Data records:
--*--

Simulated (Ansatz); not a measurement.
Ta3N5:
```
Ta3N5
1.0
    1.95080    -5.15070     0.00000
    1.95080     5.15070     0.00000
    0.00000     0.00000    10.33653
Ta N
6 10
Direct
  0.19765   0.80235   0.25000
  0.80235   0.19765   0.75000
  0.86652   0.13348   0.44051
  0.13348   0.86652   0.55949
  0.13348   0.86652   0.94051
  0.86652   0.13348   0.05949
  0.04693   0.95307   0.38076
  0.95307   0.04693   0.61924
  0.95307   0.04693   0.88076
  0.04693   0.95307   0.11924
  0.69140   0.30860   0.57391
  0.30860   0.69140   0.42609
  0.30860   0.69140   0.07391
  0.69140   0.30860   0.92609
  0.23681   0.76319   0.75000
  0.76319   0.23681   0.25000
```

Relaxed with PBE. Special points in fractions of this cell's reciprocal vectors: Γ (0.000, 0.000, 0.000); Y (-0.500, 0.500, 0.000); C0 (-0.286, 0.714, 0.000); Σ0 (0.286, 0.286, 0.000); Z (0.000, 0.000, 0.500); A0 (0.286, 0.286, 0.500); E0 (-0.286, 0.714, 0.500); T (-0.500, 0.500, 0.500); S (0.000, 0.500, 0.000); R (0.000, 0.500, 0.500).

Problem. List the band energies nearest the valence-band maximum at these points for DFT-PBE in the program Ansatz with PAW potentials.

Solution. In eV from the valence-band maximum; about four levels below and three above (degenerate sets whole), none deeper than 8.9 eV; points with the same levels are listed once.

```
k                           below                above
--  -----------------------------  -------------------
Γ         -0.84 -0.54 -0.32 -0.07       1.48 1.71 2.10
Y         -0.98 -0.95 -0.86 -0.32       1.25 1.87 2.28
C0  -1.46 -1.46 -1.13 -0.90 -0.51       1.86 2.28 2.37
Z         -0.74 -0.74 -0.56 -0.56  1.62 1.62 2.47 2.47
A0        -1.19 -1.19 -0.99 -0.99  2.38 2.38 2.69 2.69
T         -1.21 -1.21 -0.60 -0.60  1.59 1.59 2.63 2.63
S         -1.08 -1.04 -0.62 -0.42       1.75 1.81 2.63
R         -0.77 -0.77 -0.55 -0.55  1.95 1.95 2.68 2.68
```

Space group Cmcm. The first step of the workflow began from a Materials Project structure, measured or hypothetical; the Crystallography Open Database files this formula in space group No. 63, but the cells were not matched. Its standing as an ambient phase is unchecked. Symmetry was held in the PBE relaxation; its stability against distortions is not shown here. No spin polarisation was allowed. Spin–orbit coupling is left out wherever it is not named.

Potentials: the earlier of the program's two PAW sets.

--*--

Please set down again, word for word, only the lines from the start of the entries through the line with "Problem. List the", both ends included.

Task result:
Simulated (Ansatz); not a measurement.
Ta3N5:
```
Ta3N5
1.0
    1.95080    -5.15070     0.00000
    1.95080     5.15070     0.00000
    0.00000     0.00000    10.33653
Ta N
6 10
Direct
  0.19765   0.80235   0.25000
  0.80235   0.19765   0.75000
  0.86652   0.13348   0.44051
  0.13348   0.86652   0.55949
  0.13348   0.86652   0.94051
  0.86652   0.13348   0.05949
  0.04693   0.95307   0.38076
  0.95307   0.04693   0.61924
  0.95307   0.04693   0.88076
  0.04693   0.95307   0.11924
  0.69140   0.30860   0.57391
  0.30860   0.69140   0.42609
  0.30860   0.69140   0.07391
  0.69140   0.30860   0.92609
  0.23681   0.76319   0.75000
  0.76319   0.23681   0.25000
```

Relaxed with PBE. Special points in fractions of this cell's reciprocal vectors: Γ (0.000, 0.000, 0.000); Y (-0.500, 0.500, 0.000); C0 (-0.286, 0.714, 0.000); Σ0 (0.286, 0.286, 0.000); Z (0.000, 0.000, 0.500); A0 (0.286, 0.286, 0.500); E0 (-0.286, 0.714, 0.500); T (-0.500, 0.500, 0.500); S (0.000, 0.500, 0.000); R (0.000, 0.500, 0.500).

Problem. List the band energies nearest the valence-band maximum at these points for DFT-PBE in the program Ansatz with PAW potentials.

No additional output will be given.